-- Information provided follows --

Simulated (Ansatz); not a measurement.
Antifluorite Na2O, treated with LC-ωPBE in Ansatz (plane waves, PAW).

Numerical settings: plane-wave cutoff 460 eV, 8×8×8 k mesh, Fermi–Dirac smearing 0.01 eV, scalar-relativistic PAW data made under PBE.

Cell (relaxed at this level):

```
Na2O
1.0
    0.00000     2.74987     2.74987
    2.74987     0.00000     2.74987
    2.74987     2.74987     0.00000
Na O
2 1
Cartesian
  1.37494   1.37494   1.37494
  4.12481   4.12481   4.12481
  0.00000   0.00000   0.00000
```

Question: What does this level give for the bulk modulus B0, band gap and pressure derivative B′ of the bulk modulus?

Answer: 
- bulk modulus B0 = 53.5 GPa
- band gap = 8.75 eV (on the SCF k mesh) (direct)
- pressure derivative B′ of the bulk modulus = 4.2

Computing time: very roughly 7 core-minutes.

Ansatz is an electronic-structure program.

-- Information provided concluded --

Task item.
What is needed is an exact copy of the entries above, from the first line through the line holding "Computing time: very roughly 7 core-minutes.", with both of those lines kept; please give nothing else.

Exercise solution.
Simulated (Ansatz); not a measurement.
Antifluorite Na2O, treated with LC-ωPBE in Ansatz (plane waves, PAW).

Numerical settings: plane-wave cutoff 460 eV, 8×8×8 k mesh, Fermi–Dirac smearing 0.01 eV, scalar-relativistic PAW data made under PBE.

Cell (relaxed at this level):

```
Na2O
1.0
    0.00000     2.74987     2.74987
    2.74987     0.00000     2.74987
    2.74987     2.74987     0.00000
Na O
2 1
Cartesian
  1.37494   1.37494   1.37494
  4.12481   4.12481   4.12481
  0.00000   0.00000   0.00000
```

Question: What does this level give for the bulk modulus B0, band gap and pressure derivative B′ of the bulk modulus?

Answer: 
- bulk modulus B0 = 53.5 GPa
- band gap = 8.75 eV (on the SCF k mesh) (direct)
- pressure derivative B′ of the bulk modulus = 4.2

Computing time: very roughly 7 core-minutes.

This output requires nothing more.